Work request. In the entries below, find the line with "Å | 2.714 Å |" and the line with "Å | 2.490 Å |". Print those two and everything between them exactly, and nothing else.

Material shown.
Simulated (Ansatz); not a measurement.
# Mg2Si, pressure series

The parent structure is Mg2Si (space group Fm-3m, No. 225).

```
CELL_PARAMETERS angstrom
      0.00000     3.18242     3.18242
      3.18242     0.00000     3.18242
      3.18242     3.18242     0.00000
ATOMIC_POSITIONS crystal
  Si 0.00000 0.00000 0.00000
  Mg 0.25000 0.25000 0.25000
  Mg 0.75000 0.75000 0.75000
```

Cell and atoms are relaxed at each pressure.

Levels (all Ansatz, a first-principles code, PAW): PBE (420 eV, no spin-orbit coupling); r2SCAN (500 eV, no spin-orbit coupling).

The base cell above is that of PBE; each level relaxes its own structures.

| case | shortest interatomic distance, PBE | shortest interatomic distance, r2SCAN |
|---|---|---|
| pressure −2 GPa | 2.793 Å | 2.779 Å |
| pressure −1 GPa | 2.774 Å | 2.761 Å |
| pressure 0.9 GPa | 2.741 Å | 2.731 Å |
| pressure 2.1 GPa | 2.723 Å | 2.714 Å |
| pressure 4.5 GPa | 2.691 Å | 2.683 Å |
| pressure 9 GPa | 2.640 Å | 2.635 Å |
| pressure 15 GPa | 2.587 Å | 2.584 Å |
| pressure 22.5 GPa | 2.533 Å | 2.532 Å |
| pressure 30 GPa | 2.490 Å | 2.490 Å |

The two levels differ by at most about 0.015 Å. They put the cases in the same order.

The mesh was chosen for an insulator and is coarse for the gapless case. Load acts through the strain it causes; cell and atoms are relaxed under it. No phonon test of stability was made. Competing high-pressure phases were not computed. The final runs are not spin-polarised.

Exercise solution.
| pressure 2.1 GPa | 2.723 Å | 2.714 Å |
| pressure 4.5 GPa | 2.691 Å | 2.683 Å |
| pressure 9 GPa | 2.640 Å | 2.635 Å |
| pressure 15 GPa | 2.587 Å | 2.584 Å |
| pressure 22.5 GPa | 2.533 Å | 2.532 Å |
| pressure 30 GPa | 2.490 Å | 2.490 Å |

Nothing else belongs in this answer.